* Assigned task:
Within the records below, reproduce without change the lines from the line that has "Which sites attract" through the line that has "Si–P (2.26 Å): ρ", and only those.

* Dataset records:
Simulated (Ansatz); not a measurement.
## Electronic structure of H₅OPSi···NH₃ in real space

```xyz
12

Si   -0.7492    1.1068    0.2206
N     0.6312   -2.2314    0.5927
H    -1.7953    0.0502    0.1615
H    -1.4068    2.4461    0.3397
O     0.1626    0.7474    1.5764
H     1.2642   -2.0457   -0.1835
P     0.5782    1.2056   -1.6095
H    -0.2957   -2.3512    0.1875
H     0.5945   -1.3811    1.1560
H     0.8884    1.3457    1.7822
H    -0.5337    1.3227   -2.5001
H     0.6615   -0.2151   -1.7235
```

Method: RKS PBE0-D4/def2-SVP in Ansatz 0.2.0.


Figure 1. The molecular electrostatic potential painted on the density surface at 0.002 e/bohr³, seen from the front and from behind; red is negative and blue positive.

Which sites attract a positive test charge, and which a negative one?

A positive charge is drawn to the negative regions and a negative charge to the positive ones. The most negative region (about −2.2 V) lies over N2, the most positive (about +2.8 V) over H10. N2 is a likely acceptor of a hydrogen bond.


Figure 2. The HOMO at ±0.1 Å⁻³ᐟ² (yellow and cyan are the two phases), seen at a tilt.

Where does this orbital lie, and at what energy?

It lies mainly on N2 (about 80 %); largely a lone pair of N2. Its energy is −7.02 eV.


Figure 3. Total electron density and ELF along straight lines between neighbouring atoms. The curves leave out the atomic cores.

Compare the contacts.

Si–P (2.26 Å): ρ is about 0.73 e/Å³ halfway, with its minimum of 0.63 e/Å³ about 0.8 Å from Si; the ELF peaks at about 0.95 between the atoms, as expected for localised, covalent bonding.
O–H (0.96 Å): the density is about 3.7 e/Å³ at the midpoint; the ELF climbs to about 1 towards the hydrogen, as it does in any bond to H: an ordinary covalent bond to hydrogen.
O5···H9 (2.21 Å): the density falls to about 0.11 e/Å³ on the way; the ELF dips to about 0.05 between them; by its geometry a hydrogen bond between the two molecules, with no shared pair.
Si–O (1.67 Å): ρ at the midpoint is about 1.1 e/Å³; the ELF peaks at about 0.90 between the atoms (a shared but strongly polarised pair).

* Response area:
Which sites attract a positive test charge, and which a negative one?

A positive charge is drawn to the negative regions and a negative charge to the positive ones. The most negative region (about −2.2 V) lies over N2, the most positive (about +2.8 V) over H10. N2 is a likely acceptor of a hydrogen bond.


Figure 2. The HOMO at ±0.1 Å⁻³ᐟ² (yellow and cyan are the two phases), seen at a tilt.

Where does this orbital lie, and at what energy?

It lies mainly on N2 (about 80 %); largely a lone pair of N2. Its energy is −7.02 eV.


Figure 3. Total electron density and ELF along straight lines between neighbouring atoms. The curves leave out the atomic cores.

Compare the contacts.

Si–P (2.26 Å): ρ is about 0.73 e/Å³ halfway, with its minimum of 0.63 e/Å³ about 0.8 Å from Si; the ELF peaks at about 0.95 between the atoms, as expected for localised, covalent bonding.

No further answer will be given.